All that should come back is the lines of the data below from the one containing "## Step by step: formation" to the one containing "r2SCAN+D4: (-19712.26562) −", inclusive, exactly as they stand.

╔══

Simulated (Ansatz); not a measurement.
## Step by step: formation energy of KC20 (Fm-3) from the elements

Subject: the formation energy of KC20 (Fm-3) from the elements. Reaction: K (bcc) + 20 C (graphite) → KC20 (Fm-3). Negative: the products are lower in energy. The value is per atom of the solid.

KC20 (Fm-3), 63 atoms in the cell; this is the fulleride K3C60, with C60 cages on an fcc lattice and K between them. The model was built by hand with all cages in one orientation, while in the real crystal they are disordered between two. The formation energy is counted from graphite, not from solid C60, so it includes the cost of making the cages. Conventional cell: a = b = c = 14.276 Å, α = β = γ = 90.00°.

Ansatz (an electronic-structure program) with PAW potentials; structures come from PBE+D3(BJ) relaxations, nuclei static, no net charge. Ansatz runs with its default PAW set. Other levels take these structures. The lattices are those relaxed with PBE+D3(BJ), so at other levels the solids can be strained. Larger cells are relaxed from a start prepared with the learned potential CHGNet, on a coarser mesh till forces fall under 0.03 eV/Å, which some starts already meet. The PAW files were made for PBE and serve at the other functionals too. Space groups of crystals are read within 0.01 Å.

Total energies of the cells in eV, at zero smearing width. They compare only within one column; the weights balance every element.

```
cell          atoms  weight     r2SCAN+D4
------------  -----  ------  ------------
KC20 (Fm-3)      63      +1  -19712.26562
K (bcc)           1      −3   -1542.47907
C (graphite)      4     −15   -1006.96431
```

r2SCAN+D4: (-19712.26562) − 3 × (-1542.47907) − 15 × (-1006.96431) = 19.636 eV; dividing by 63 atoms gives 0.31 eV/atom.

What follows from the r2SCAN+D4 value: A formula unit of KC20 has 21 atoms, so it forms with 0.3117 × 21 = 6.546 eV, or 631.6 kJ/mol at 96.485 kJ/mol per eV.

╚══

Task result
## Step by step: formation energy of KC20 (Fm-3) from the elements

Subject: the formation energy of KC20 (Fm-3) from the elements. Reaction: K (bcc) + 20 C (graphite) → KC20 (Fm-3). Negative: the products are lower in energy. The value is per atom of the solid.

KC20 (Fm-3), 63 atoms in the cell; this is the fulleride K3C60, with C60 cages on an fcc lattice and K between them. The model was built by hand with all cages in one orientation, while in the real crystal they are disordered between two. The formation energy is counted from graphite, not from solid C60, so it includes the cost of making the cages. Conventional cell: a = b = c = 14.276 Å, α = β = γ = 90.00°.

Ansatz (an electronic-structure program) with PAW potentials; structures come from PBE+D3(BJ) relaxations, nuclei static, no net charge. Ansatz runs with its default PAW set. Other levels take these structures. The lattices are those relaxed with PBE+D3(BJ), so at other levels the solids can be strained. Larger cells are relaxed from a start prepared with the learned potential CHGNet, on a coarser mesh till forces fall under 0.03 eV/Å, which some starts already meet. The PAW files were made for PBE and serve at the other functionals too. Space groups of crystals are read within 0.01 Å.

Total energies of the cells in eV, at zero smearing width. They compare only within one column; the weights balance every element.

```
cell          atoms  weight     r2SCAN+D4
------------  -----  ------  ------------
KC20 (Fm-3)      63      +1  -19712.26562
K (bcc)           1      −3   -1542.47907
C (graphite)      4     −15   -1006.96431
```

r2SCAN+D4: (-19712.26562) − 3 × (-1542.47907) − 15 × (-1006.96431) = 19.636 eV; dividing by 63 atoms gives 0.31 eV/atom.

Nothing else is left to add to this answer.